*** Opening of Entries shown ***
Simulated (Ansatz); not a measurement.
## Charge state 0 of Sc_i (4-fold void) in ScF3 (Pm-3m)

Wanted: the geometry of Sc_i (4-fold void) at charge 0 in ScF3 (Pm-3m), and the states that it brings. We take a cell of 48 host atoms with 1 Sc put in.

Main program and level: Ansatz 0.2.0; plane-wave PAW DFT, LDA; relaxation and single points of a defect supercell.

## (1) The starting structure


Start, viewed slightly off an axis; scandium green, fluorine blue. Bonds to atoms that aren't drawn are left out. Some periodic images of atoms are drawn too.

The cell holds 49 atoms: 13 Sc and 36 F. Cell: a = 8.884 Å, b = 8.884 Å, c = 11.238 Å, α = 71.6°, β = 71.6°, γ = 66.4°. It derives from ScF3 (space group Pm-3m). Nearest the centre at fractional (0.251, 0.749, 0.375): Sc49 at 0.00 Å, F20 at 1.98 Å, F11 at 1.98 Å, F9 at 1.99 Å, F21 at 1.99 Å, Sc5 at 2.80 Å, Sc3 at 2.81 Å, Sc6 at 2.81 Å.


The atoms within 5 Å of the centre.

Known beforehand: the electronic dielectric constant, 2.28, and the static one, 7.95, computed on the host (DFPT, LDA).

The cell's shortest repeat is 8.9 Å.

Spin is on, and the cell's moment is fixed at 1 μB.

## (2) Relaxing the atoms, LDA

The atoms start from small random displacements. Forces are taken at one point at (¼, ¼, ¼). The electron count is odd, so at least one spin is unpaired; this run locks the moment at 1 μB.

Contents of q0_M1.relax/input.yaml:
*** Close of Entries shown ***

The whole of the data is to be copied out word for word.

Simulated (Ansatz); not a measurement.
## Charge state 0 of Sc_i (4-fold void) in ScF3 (Pm-3m)

Wanted: the geometry of Sc_i (4-fold void) at charge 0 in ScF3 (Pm-3m), and the states that it brings. We take a cell of 48 host atoms with 1 Sc put in.

Main program and level: Ansatz 0.2.0; plane-wave PAW DFT, LDA; relaxation and single points of a defect supercell.

## (1) The starting structure


Start, viewed slightly off an axis; scandium green, fluorine blue. Bonds to atoms that aren't drawn are left out. Some periodic images of atoms are drawn too.

The cell holds 49 atoms: 13 Sc and 36 F. Cell: a = 8.884 Å, b = 8.884 Å, c = 11.238 Å, α = 71.6°, β = 71.6°, γ = 66.4°. It derives from ScF3 (space group Pm-3m). Nearest the centre at fractional (0.251, 0.749, 0.375): Sc49 at 0.00 Å, F20 at 1.98 Å, F11 at 1.98 Å, F9 at 1.99 Å, F21 at 1.99 Å, Sc5 at 2.80 Å, Sc3 at 2.81 Å, Sc6 at 2.81 Å.


The atoms within 5 Å of the centre.

Known beforehand: the electronic dielectric constant, 2.28, and the static one, 7.95, computed on the host (DFPT, LDA).

The cell's shortest repeat is 8.9 Å.

Spin is on, and the cell's moment is fixed at 1 μB.

## (2) Relaxing the atoms, LDA

The atoms start from small random displacements. Forces are taken at one point at (¼, ¼, ¼). The electron count is odd, so at least one spin is unpaired; this run locks the moment at 1 μB.

Contents of q0_M1.relax/input.yaml:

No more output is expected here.